++++++++

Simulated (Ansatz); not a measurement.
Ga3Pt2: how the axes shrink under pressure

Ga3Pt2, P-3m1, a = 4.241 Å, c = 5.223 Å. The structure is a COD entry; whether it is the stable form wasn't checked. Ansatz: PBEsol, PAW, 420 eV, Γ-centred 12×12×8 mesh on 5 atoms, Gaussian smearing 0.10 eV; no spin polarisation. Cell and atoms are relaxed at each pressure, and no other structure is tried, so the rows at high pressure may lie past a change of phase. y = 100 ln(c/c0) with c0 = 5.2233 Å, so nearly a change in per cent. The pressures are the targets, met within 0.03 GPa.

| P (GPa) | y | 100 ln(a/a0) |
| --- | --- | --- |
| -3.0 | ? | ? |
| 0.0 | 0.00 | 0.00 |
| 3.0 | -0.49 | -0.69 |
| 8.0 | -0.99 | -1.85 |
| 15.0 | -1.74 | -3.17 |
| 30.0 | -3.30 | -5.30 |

++++++++

▶ BRIEF: Your task is to set down again, exactly, every line from the beginning of the listing through the line with "-1.74 | -3.17 |".

▶ WRITTEN SOLUTION:
Simulated (Ansatz); not a measurement.
Ga3Pt2: how the axes shrink under pressure

Ga3Pt2, P-3m1, a = 4.241 Å, c = 5.223 Å. The structure is a COD entry; whether it is the stable form wasn't checked. Ansatz: PBEsol, PAW, 420 eV, Γ-centred 12×12×8 mesh on 5 atoms, Gaussian smearing 0.10 eV; no spin polarisation. Cell and atoms are relaxed at each pressure, and no other structure is tried, so the rows at high pressure may lie past a change of phase. y = 100 ln(c/c0) with c0 = 5.2233 Å, so nearly a change in per cent. The pressures are the targets, met within 0.03 GPa.

| P (GPa) | y | 100 ln(a/a0) |
| --- | --- | --- |
| -3.0 | ? | ? |
| 0.0 | 0.00 | 0.00 |
| 3.0 | -0.49 | -0.69 |
| 8.0 | -0.99 | -1.85 |
| 15.0 | -1.74 | -3.17 |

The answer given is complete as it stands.